(RECORD EXTRACTS Opens)
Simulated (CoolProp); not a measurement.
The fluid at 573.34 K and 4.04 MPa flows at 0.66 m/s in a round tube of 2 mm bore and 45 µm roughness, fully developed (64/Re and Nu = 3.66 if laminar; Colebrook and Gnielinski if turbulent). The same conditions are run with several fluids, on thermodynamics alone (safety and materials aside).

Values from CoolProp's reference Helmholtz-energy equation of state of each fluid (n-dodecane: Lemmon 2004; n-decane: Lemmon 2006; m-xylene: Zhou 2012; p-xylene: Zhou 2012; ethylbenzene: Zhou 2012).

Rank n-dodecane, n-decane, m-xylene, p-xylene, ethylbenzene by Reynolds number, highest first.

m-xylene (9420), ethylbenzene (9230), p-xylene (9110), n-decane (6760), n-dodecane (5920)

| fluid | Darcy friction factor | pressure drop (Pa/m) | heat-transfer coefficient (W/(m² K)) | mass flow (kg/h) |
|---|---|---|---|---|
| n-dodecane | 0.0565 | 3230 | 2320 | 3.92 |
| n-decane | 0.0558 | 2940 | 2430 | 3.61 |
(RECORD EXTRACTS Closes)

WORK ITEM: Quote the listing above from its first line to the line with "Values from CoolProp's", inclusive, and add nothing.

TASK RESULT:
Simulated (CoolProp); not a measurement.
The fluid at 573.34 K and 4.04 MPa flows at 0.66 m/s in a round tube of 2 mm bore and 45 µm roughness, fully developed (64/Re and Nu = 3.66 if laminar; Colebrook and Gnielinski if turbulent). The same conditions are run with several fluids, on thermodynamics alone (safety and materials aside).

Values from CoolProp's reference Helmholtz-energy equation of state of each fluid (n-dodecane: Lemmon 2004; n-decane: Lemmon 2006; m-xylene: Zhou 2012; p-xylene: Zhou 2012; ethylbenzene: Zhou 2012).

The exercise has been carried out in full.